........

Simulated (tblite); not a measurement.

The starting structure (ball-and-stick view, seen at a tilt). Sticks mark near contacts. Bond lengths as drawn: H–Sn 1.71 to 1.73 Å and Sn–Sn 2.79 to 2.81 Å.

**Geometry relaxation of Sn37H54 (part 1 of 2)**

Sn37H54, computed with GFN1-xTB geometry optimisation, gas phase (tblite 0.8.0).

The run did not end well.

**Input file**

........

Work order - Working from the material above, retype exactly the lines from the one with "Sn37H54, computed with" through the one with "The run did not end well.", both included, and only those lines.

Written solution -
Sn37H54, computed with GFN1-xTB geometry optimisation, gas phase (tblite 0.8.0).

The run did not end well.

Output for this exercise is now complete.